- **DATA FOR REVIEW**:
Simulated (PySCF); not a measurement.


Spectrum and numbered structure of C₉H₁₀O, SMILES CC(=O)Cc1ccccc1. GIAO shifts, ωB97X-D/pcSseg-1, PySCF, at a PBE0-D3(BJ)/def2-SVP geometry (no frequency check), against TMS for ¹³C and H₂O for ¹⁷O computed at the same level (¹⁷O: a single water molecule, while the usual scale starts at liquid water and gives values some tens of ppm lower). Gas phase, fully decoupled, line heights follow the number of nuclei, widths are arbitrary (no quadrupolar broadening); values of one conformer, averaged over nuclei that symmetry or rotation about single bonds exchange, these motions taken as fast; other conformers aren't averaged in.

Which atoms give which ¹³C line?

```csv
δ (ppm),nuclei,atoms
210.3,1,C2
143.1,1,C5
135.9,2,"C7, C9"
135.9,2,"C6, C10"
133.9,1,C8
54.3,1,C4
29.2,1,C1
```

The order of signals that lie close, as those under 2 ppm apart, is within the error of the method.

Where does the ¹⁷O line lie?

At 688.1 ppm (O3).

- **ASSIGNMENT**: Keeping every word as it is, repeat all of the records.

- **ANSWER SECTION**:
Simulated (PySCF); not a measurement.


Spectrum and numbered structure of C₉H₁₀O, SMILES CC(=O)Cc1ccccc1. GIAO shifts, ωB97X-D/pcSseg-1, PySCF, at a PBE0-D3(BJ)/def2-SVP geometry (no frequency check), against TMS for ¹³C and H₂O for ¹⁷O computed at the same level (¹⁷O: a single water molecule, while the usual scale starts at liquid water and gives values some tens of ppm lower). Gas phase, fully decoupled, line heights follow the number of nuclei, widths are arbitrary (no quadrupolar broadening); values of one conformer, averaged over nuclei that symmetry or rotation about single bonds exchange, these motions taken as fast; other conformers aren't averaged in.

Which atoms give which ¹³C line?

```csv
δ (ppm),nuclei,atoms
210.3,1,C2
143.1,1,C5
135.9,2,"C7, C9"
135.9,2,"C6, C10"
133.9,1,C8
54.3,1,C4
29.2,1,C1
```

The order of signals that lie close, as those under 2 ppm apart, is within the error of the method.

Where does the ¹⁷O line lie?

At 688.1 ppm (O3).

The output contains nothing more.